> [BRIEF]: Please restate, exactly as written, the lines running from the beginning of the material through the line that has "### Step 2." in it.

> [DATA EXTRACT]:
┏━━

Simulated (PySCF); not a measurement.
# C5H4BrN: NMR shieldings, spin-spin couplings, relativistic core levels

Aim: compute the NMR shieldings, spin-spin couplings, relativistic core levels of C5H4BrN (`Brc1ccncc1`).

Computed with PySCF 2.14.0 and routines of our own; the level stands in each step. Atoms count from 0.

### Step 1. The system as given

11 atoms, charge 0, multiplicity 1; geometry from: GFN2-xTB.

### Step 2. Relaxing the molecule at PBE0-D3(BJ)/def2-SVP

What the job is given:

┗━━

> [EXERCISE RESULT]:
Simulated (PySCF); not a measurement.
# C5H4BrN: NMR shieldings, spin-spin couplings, relativistic core levels

Aim: compute the NMR shieldings, spin-spin couplings, relativistic core levels of C5H4BrN (`Brc1ccncc1`).

Computed with PySCF 2.14.0 and routines of our own; the level stands in each step. Atoms count from 0.

### Step 1. The system as given

11 atoms, charge 0, multiplicity 1; geometry from: GFN2-xTB.

### Step 2. Relaxing the molecule at PBE0-D3(BJ)/def2-SVP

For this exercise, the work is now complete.